For every entry that follows, return an identical copy.

++++ The data ++++

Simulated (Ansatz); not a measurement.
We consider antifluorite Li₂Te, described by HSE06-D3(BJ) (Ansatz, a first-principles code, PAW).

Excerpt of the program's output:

++++

## Written response:
Simulated (Ansatz); not a measurement.
We consider antifluorite Li₂Te, described by HSE06-D3(BJ) (Ansatz, a first-principles code, PAW).

Excerpt of the program's output:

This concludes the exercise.